((
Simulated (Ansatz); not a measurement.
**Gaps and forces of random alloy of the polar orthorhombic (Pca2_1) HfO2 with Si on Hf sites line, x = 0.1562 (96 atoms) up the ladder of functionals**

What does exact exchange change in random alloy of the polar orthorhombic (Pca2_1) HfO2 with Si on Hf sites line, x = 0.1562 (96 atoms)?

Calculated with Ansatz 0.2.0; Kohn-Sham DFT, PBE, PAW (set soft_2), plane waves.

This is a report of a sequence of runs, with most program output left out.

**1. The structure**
))

WORK TASK:
From the first line to the last, reproduce the data exactly.

ANSWER SPACE:
Simulated (Ansatz); not a measurement.
**Gaps and forces of random alloy of the polar orthorhombic (Pca2_1) HfO2 with Si on Hf sites line, x = 0.1562 (96 atoms) up the ladder of functionals**

What does exact exchange change in random alloy of the polar orthorhombic (Pca2_1) HfO2 with Si on Hf sites line, x = 0.1562 (96 atoms)?

Calculated with Ansatz 0.2.0; Kohn-Sham DFT, PBE, PAW (set soft_2), plane waves.

This is a report of a sequence of runs, with most program output left out.

**1. The structure**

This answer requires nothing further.